==*==
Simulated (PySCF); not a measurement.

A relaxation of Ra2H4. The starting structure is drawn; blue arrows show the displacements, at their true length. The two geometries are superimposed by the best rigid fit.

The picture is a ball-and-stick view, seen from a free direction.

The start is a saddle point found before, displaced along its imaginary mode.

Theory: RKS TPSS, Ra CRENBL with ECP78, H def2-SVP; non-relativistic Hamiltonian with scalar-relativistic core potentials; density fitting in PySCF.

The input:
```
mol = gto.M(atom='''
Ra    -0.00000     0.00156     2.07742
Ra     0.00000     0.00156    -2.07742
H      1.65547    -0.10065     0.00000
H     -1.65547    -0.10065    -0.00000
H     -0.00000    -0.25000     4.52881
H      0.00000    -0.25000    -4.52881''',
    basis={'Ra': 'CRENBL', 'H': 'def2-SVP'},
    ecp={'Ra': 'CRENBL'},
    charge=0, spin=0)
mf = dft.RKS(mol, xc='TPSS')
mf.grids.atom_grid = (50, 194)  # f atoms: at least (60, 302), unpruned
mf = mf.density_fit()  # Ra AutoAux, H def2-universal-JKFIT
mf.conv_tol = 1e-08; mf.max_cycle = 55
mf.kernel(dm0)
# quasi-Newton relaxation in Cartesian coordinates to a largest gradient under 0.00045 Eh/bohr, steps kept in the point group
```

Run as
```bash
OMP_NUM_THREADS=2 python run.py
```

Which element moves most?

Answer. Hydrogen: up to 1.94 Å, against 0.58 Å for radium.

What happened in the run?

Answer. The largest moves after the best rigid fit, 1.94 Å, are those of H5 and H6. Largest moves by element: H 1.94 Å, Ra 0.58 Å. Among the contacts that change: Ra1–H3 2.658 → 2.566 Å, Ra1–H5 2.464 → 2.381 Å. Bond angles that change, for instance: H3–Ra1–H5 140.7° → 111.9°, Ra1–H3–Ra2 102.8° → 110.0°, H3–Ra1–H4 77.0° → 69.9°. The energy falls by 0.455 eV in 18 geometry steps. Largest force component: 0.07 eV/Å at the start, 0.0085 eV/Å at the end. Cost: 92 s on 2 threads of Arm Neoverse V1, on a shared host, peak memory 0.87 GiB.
==*==

Return only the lines spanning from the first line of the material through the line with "The start is", copied exactly, both ends kept.

Simulated (PySCF); not a measurement.

A relaxation of Ra2H4. The starting structure is drawn; blue arrows show the displacements, at their true length. The two geometries are superimposed by the best rigid fit.

The picture is a ball-and-stick view, seen from a free direction.

The start is a saddle point found before, displaced along its imaginary mode.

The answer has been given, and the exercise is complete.